## INFORMATION SUPPLIED
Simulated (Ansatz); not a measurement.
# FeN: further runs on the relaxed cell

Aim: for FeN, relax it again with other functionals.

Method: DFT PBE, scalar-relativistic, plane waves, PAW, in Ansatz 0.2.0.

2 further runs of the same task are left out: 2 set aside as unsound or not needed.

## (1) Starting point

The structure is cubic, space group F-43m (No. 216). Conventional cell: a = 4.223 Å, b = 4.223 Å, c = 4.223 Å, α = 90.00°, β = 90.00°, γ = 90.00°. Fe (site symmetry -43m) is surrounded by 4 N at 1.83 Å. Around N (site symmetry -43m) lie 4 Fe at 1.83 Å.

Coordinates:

## WORK REQUEST
Your task is to print all of the records exactly.

## REPLY
Simulated (Ansatz); not a measurement.
# FeN: further runs on the relaxed cell

Aim: for FeN, relax it again with other functionals.

Method: DFT PBE, scalar-relativistic, plane waves, PAW, in Ansatz 0.2.0.

2 further runs of the same task are left out: 2 set aside as unsound or not needed.

## (1) Starting point

The structure is cubic, space group F-43m (No. 216). Conventional cell: a = 4.223 Å, b = 4.223 Å, c = 4.223 Å, α = 90.00°, β = 90.00°, γ = 90.00°. Fe (site symmetry -43m) is surrounded by 4 N at 1.83 Å. Around N (site symmetry -43m) lie 4 Fe at 1.83 Å.

Coordinates:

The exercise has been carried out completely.